Dataset extract ::
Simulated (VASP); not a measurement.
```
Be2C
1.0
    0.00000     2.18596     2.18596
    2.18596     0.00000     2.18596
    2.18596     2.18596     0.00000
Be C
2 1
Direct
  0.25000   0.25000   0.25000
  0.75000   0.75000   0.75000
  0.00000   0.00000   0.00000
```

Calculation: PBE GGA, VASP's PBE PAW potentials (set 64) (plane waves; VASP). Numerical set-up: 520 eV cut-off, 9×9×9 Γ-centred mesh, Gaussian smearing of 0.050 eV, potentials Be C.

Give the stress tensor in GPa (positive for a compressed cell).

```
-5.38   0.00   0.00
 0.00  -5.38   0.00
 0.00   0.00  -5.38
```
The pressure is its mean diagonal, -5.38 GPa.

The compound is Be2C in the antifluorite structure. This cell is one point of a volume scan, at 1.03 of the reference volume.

Work task ::
Everything from the first line of the records above to the line containing "The pressure is its mean diagonal, -5.38 GPa.", inclusive, should be repeated exactly; leave out the rest.

Exercise result ::
Simulated (VASP); not a measurement.
```
Be2C
1.0
    0.00000     2.18596     2.18596
    2.18596     0.00000     2.18596
    2.18596     2.18596     0.00000
Be C
2 1
Direct
  0.25000   0.25000   0.25000
  0.75000   0.75000   0.75000
  0.00000   0.00000   0.00000
```

Calculation: PBE GGA, VASP's PBE PAW potentials (set 64) (plane waves; VASP). Numerical set-up: 520 eV cut-off, 9×9×9 Γ-centred mesh, Gaussian smearing of 0.050 eV, potentials Be C.

Give the stress tensor in GPa (positive for a compressed cell).

```
-5.38   0.00   0.00
 0.00  -5.38   0.00
 0.00   0.00  -5.38
```
The pressure is its mean diagonal, -5.38 GPa.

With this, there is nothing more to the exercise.